■ **Assigned task**:
Among the records that follow, set down only the lines from the one containing "# X-ray and neutron powder patterns of GaSb" to the one containing "GaSb in the", both included, exactly.

■ **Data excerpts**:
**********

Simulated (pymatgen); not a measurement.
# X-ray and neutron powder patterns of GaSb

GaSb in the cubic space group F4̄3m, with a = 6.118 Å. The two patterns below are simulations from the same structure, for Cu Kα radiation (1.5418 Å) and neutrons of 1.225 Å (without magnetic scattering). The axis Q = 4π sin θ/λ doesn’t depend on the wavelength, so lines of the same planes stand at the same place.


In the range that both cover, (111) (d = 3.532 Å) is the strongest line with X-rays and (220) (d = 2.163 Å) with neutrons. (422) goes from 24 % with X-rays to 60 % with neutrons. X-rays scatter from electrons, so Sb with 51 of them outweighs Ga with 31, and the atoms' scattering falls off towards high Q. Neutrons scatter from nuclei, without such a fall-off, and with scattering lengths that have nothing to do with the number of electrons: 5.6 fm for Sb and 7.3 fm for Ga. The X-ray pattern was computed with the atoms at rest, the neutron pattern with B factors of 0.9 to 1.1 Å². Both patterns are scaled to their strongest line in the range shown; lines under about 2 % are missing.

**********

■ **Task solution**:
# X-ray and neutron powder patterns of GaSb

GaSb in the cubic space group F4̄3m, with a = 6.118 Å. The two patterns below are simulations from the same structure, for Cu Kα radiation (1.5418 Å) and neutrons of 1.225 Å (without magnetic scattering). The axis Q = 4π sin θ/λ doesn’t depend on the wavelength, so lines of the same planes stand at the same place.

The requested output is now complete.